BEGIN Provided records

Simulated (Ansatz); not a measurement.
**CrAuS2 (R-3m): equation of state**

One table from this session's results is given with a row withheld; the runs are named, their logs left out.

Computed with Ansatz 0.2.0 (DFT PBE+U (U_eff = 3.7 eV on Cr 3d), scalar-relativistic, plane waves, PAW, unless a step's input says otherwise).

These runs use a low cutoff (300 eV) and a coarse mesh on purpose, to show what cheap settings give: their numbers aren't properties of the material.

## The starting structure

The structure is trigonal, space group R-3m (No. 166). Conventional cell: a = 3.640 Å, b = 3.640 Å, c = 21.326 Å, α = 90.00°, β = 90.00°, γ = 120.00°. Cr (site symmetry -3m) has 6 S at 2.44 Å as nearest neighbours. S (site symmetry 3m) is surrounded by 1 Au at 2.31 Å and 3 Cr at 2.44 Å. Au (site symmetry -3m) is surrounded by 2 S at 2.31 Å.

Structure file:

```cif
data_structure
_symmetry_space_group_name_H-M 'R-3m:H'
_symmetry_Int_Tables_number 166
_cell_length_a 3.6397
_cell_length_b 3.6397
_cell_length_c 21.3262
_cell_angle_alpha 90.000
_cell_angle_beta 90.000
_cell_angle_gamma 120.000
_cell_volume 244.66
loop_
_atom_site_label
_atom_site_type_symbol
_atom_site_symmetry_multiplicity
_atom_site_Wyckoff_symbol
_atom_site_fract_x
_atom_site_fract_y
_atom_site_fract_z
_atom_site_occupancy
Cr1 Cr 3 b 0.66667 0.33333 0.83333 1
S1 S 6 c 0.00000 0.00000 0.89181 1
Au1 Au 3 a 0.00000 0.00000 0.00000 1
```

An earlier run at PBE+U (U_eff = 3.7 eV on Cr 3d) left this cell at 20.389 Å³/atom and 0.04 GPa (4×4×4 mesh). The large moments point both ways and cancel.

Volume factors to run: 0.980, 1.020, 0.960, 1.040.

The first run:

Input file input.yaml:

END Provided records

Please write out exactly the lines from the start of the data through the line that contains "## The starting structure", both ends included, and nothing else.

Simulated (Ansatz); not a measurement.
**CrAuS2 (R-3m): equation of state**

One table from this session's results is given with a row withheld; the runs are named, their logs left out.

Computed with Ansatz 0.2.0 (DFT PBE+U (U_eff = 3.7 eV on Cr 3d), scalar-relativistic, plane waves, PAW, unless a step's input says otherwise).

These runs use a low cutoff (300 eV) and a coarse mesh on purpose, to show what cheap settings give: their numbers aren't properties of the material.

## The starting structure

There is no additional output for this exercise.